BRIEF: Please retype the records that appear below, exactly and in full.

::: RECORDS SHOWN :::
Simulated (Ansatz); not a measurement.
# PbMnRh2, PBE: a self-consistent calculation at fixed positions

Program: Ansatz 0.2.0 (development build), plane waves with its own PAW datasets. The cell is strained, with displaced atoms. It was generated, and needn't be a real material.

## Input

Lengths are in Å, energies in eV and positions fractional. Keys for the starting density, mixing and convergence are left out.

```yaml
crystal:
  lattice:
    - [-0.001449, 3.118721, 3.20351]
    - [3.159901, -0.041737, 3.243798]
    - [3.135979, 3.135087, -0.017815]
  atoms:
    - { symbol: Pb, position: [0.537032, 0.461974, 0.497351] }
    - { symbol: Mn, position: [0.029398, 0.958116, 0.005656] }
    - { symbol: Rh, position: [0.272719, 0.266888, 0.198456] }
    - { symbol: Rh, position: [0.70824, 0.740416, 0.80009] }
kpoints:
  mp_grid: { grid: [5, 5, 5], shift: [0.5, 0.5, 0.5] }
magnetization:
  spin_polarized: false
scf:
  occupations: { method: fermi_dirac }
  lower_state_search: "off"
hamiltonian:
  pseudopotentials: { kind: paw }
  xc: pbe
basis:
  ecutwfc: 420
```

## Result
:::

WRITTEN SOLUTION:
Simulated (Ansatz); not a measurement.
# PbMnRh2, PBE: a self-consistent calculation at fixed positions

Program: Ansatz 0.2.0 (development build), plane waves with its own PAW datasets. The cell is strained, with displaced atoms. It was generated, and needn't be a real material.

## Input

Lengths are in Å, energies in eV and positions fractional. Keys for the starting density, mixing and convergence are left out.

```yaml
crystal:
  lattice:
    - [-0.001449, 3.118721, 3.20351]
    - [3.159901, -0.041737, 3.243798]
    - [3.135979, 3.135087, -0.017815]
  atoms:
    - { symbol: Pb, position: [0.537032, 0.461974, 0.497351] }
    - { symbol: Mn, position: [0.029398, 0.958116, 0.005656] }
    - { symbol: Rh, position: [0.272719, 0.266888, 0.198456] }
    - { symbol: Rh, position: [0.70824, 0.740416, 0.80009] }
kpoints:
  mp_grid: { grid: [5, 5, 5], shift: [0.5, 0.5, 0.5] }
magnetization:
  spin_polarized: false
scf:
  occupations: { method: fermi_dirac }
  lower_state_search: "off"
hamiltonian:
  pseudopotentials: { kind: paw }
  xc: pbe
basis:
  ecutwfc: 420
```

## Result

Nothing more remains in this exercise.